Dataset content
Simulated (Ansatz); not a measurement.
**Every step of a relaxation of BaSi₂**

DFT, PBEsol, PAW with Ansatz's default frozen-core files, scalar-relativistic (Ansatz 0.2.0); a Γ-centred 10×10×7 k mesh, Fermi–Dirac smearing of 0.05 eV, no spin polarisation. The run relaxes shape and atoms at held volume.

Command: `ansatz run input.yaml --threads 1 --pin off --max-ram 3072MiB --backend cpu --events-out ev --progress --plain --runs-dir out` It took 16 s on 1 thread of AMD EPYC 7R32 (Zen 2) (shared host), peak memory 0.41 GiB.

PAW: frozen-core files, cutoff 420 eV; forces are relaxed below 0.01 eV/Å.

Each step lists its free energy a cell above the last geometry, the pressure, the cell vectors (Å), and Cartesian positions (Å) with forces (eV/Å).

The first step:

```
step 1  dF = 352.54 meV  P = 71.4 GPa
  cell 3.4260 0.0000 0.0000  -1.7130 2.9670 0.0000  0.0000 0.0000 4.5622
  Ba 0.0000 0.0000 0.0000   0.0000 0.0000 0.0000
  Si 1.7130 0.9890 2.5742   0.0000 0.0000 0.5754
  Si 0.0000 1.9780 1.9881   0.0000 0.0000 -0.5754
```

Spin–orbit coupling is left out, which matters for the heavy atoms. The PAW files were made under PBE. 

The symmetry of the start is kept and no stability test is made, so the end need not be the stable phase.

Required action
Retype the material in full, character for character.

Written reply
Simulated (Ansatz); not a measurement.
**Every step of a relaxation of BaSi₂**

DFT, PBEsol, PAW with Ansatz's default frozen-core files, scalar-relativistic (Ansatz 0.2.0); a Γ-centred 10×10×7 k mesh, Fermi–Dirac smearing of 0.05 eV, no spin polarisation. The run relaxes shape and atoms at held volume.

Command: `ansatz run input.yaml --threads 1 --pin off --max-ram 3072MiB --backend cpu --events-out ev --progress --plain --runs-dir out` It took 16 s on 1 thread of AMD EPYC 7R32 (Zen 2) (shared host), peak memory 0.41 GiB.

PAW: frozen-core files, cutoff 420 eV; forces are relaxed below 0.01 eV/Å.

Each step lists its free energy a cell above the last geometry, the pressure, the cell vectors (Å), and Cartesian positions (Å) with forces (eV/Å).

The first step:

```
step 1  dF = 352.54 meV  P = 71.4 GPa
  cell 3.4260 0.0000 0.0000  -1.7130 2.9670 0.0000  0.0000 0.0000 4.5622
  Ba 0.0000 0.0000 0.0000   0.0000 0.0000 0.0000
  Si 1.7130 0.9890 2.5742   0.0000 0.0000 0.5754
  Si 0.0000 1.9780 1.9881   0.0000 0.0000 -0.5754
```

Spin–orbit coupling is left out, which matters for the heavy atoms. The PAW files were made under PBE. 

The symmetry of the start is kept and no stability test is made, so the end need not be the stable phase.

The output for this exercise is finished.